Data >>
○ ○ ○
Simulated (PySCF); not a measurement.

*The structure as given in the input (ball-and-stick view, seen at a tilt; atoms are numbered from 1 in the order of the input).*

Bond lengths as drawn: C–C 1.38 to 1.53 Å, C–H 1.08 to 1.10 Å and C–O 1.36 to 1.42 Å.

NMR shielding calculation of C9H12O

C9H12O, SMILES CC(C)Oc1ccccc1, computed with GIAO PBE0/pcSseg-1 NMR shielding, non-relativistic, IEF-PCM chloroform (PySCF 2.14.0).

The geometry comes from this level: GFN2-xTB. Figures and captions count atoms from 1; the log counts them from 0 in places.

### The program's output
○ ○ ○

Output the listing above exactly as it appears.

Your solution >>
Simulated (PySCF); not a measurement.

*The structure as given in the input (ball-and-stick view, seen at a tilt; atoms are numbered from 1 in the order of the input).*

Bond lengths as drawn: C–C 1.38 to 1.53 Å, C–H 1.08 to 1.10 Å and C–O 1.36 to 1.42 Å.

NMR shielding calculation of C9H12O

C9H12O, SMILES CC(C)Oc1ccccc1, computed with GIAO PBE0/pcSseg-1 NMR shielding, non-relativistic, IEF-PCM chloroform (PySCF 2.14.0).

The geometry comes from this level: GFN2-xTB. Figures and captions count atoms from 1; the log counts them from 0 in places.

### The program's output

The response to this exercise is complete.